Assignment: Word for word, return every record.

Raw data:
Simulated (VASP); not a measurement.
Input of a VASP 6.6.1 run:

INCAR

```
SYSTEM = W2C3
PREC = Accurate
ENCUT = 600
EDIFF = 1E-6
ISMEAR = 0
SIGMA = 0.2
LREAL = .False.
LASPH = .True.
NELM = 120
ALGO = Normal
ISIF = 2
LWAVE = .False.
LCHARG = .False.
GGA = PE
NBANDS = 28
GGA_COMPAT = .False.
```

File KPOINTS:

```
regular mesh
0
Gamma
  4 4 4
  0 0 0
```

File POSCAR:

Worked solution:
Simulated (VASP); not a measurement.
Input of a VASP 6.6.1 run:

INCAR

```
SYSTEM = W2C3
PREC = Accurate
ENCUT = 600
EDIFF = 1E-6
ISMEAR = 0
SIGMA = 0.2
LREAL = .False.
LASPH = .True.
NELM = 120
ALGO = Normal
ISIF = 2
LWAVE = .False.
LCHARG = .False.
GGA = PE
NBANDS = 28
GGA_COMPAT = .False.
```

File KPOINTS:

```
regular mesh
0
Gamma
  4 4 4
  0 0 0
```

File POSCAR:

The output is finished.